*** Data ***

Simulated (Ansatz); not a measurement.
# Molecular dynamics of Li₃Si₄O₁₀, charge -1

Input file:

*** End of Data ***

Required action: Would you please transcribe the lines above exactly, starting with the first line of the material and ending with the line that has "# Molecular dynamics of Li₃Si₄O₁₀, charge -1"?

Problem solution:
Simulated (Ansatz); not a measurement.
# Molecular dynamics of Li₃Si₄O₁₀, charge -1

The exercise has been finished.